* Task item
Please set the lines down again exactly, from the top of the entries through the line that contains "- Spin: not polarised".

[Entries supplied — start]

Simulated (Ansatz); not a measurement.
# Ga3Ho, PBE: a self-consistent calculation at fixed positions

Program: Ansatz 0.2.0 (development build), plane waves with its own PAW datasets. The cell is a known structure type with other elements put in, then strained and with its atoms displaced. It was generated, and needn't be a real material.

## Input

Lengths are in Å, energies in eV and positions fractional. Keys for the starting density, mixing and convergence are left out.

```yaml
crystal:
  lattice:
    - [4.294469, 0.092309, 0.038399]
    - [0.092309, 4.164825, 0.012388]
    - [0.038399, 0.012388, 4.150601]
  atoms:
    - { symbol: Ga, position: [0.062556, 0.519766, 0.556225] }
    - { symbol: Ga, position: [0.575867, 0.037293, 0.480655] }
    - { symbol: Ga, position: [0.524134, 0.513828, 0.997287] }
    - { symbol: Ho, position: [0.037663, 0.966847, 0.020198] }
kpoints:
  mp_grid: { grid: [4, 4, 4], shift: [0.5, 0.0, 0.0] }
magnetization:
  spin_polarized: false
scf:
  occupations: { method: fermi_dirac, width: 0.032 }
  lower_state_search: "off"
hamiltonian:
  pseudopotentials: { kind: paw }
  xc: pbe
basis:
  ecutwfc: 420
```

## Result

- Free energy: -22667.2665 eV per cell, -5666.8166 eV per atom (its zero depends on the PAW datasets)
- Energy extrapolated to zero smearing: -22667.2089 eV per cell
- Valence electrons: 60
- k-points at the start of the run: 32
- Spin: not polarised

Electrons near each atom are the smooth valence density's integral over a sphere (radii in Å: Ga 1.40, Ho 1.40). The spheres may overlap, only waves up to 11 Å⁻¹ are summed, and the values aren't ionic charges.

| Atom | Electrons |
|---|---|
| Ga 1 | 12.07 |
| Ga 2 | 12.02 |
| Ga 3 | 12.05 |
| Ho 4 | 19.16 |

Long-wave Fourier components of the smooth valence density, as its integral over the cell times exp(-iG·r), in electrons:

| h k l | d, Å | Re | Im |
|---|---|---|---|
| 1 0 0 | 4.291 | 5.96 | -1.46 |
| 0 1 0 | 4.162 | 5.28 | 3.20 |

[Entries supplied — finish]

* Task response
Simulated (Ansatz); not a measurement.
# Ga3Ho, PBE: a self-consistent calculation at fixed positions

Program: Ansatz 0.2.0 (development build), plane waves with its own PAW datasets. The cell is a known structure type with other elements put in, then strained and with its atoms displaced. It was generated, and needn't be a real material.

## Input

Lengths are in Å, energies in eV and positions fractional. Keys for the starting density, mixing and convergence are left out.

```yaml
crystal:
  lattice:
    - [4.294469, 0.092309, 0.038399]
    - [0.092309, 4.164825, 0.012388]
    - [0.038399, 0.012388, 4.150601]
  atoms:
    - { symbol: Ga, position: [0.062556, 0.519766, 0.556225] }
    - { symbol: Ga, position: [0.575867, 0.037293, 0.480655] }
    - { symbol: Ga, position: [0.524134, 0.513828, 0.997287] }
    - { symbol: Ho, position: [0.037663, 0.966847, 0.020198] }
kpoints:
  mp_grid: { grid: [4, 4, 4], shift: [0.5, 0.0, 0.0] }
magnetization:
  spin_polarized: false
scf:
  occupations: { method: fermi_dirac, width: 0.032 }
  lower_state_search: "off"
hamiltonian:
  pseudopotentials: { kind: paw }
  xc: pbe
basis:
  ecutwfc: 420
```

## Result

- Free energy: -22667.2665 eV per cell, -5666.8166 eV per atom (its zero depends on the PAW datasets)
- Energy extrapolated to zero smearing: -22667.2089 eV per cell
- Valence electrons: 60
- k-points at the start of the run: 32
- Spin: not polarised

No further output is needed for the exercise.